## Available data
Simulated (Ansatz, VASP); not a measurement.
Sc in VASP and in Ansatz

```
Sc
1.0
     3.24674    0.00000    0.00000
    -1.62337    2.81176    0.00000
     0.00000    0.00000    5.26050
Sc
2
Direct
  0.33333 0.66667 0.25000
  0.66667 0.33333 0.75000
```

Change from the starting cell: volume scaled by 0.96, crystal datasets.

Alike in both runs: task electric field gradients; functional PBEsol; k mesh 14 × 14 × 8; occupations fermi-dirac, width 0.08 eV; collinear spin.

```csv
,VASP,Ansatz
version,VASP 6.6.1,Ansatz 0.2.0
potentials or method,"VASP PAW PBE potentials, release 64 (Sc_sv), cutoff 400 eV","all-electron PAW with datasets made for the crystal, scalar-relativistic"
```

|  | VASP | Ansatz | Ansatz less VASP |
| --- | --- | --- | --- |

## Assigned task
All of the entries must be given again, word for word.

## Response area
Simulated (Ansatz, VASP); not a measurement.
Sc in VASP and in Ansatz

```
Sc
1.0
     3.24674    0.00000    0.00000
    -1.62337    2.81176    0.00000
     0.00000    0.00000    5.26050
Sc
2
Direct
  0.33333 0.66667 0.25000
  0.66667 0.33333 0.75000
```

Change from the starting cell: volume scaled by 0.96, crystal datasets.

Alike in both runs: task electric field gradients; functional PBEsol; k mesh 14 × 14 × 8; occupations fermi-dirac, width 0.08 eV; collinear spin.

```csv
,VASP,Ansatz
version,VASP 6.6.1,Ansatz 0.2.0
potentials or method,"VASP PAW PBE potentials, release 64 (Sc_sv), cutoff 400 eV","all-electron PAW with datasets made for the crystal, scalar-relativistic"
```

|  | VASP | Ansatz | Ansatz less VASP |
| --- | --- | --- | --- |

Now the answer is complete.